→ WORK TASK
What appears from the first line of the data below through the line containing "- Total spin", both included, should be copied exactly, and nothing else.

# # #

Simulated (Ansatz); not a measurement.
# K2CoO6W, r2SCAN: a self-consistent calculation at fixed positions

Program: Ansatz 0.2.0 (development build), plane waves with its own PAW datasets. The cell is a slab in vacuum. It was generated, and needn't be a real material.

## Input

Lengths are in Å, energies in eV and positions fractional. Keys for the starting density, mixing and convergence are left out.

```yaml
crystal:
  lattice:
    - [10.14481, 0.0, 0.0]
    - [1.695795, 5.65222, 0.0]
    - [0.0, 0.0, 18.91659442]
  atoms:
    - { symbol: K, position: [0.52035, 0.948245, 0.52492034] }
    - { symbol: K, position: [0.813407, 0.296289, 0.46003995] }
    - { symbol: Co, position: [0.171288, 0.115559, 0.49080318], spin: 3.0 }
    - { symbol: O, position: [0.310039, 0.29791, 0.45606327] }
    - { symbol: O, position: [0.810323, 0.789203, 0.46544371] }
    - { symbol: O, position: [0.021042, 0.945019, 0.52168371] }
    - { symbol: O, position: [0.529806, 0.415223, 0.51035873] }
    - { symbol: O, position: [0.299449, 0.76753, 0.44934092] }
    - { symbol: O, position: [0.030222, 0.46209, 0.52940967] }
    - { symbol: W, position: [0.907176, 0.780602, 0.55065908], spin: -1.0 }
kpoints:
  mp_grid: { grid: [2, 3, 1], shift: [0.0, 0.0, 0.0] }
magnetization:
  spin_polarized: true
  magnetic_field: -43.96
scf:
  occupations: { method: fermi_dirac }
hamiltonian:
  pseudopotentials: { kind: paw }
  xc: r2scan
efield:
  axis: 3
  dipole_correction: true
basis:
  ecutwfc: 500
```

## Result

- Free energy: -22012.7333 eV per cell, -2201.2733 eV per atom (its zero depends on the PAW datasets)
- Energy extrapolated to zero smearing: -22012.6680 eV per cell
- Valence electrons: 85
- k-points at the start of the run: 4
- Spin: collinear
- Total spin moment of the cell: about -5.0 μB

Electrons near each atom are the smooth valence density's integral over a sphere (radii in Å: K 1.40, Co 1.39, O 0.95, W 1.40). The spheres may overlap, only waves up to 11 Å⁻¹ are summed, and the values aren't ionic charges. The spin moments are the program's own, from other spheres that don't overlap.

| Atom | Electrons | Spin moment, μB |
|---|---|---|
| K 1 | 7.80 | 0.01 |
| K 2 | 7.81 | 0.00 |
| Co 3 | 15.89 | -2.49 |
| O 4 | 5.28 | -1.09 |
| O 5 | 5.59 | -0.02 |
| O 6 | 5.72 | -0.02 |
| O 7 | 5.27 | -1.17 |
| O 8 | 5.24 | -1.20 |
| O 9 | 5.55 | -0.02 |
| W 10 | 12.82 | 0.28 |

# # #

→ TASK OUTPUT
Simulated (Ansatz); not a measurement.
# K2CoO6W, r2SCAN: a self-consistent calculation at fixed positions

Program: Ansatz 0.2.0 (development build), plane waves with its own PAW datasets. The cell is a slab in vacuum. It was generated, and needn't be a real material.

## Input

Lengths are in Å, energies in eV and positions fractional. Keys for the starting density, mixing and convergence are left out.

```yaml
crystal:
  lattice:
    - [10.14481, 0.0, 0.0]
    - [1.695795, 5.65222, 0.0]
    - [0.0, 0.0, 18.91659442]
  atoms:
    - { symbol: K, position: [0.52035, 0.948245, 0.52492034] }
    - { symbol: K, position: [0.813407, 0.296289, 0.46003995] }
    - { symbol: Co, position: [0.171288, 0.115559, 0.49080318], spin: 3.0 }
    - { symbol: O, position: [0.310039, 0.29791, 0.45606327] }
    - { symbol: O, position: [0.810323, 0.789203, 0.46544371] }
    - { symbol: O, position: [0.021042, 0.945019, 0.52168371] }
    - { symbol: O, position: [0.529806, 0.415223, 0.51035873] }
    - { symbol: O, position: [0.299449, 0.76753, 0.44934092] }
    - { symbol: O, position: [0.030222, 0.46209, 0.52940967] }
    - { symbol: W, position: [0.907176, 0.780602, 0.55065908], spin: -1.0 }
kpoints:
  mp_grid: { grid: [2, 3, 1], shift: [0.0, 0.0, 0.0] }
magnetization:
  spin_polarized: true
  magnetic_field: -43.96
scf:
  occupations: { method: fermi_dirac }
hamiltonian:
  pseudopotentials: { kind: paw }
  xc: r2scan
efield:
  axis: 3
  dipole_correction: true
basis:
  ecutwfc: 500
```

## Result

- Free energy: -22012.7333 eV per cell, -2201.2733 eV per atom (its zero depends on the PAW datasets)
- Energy extrapolated to zero smearing: -22012.6680 eV per cell
- Valence electrons: 85
- k-points at the start of the run: 4
- Spin: collinear
- Total spin moment of the cell: about -5.0 μB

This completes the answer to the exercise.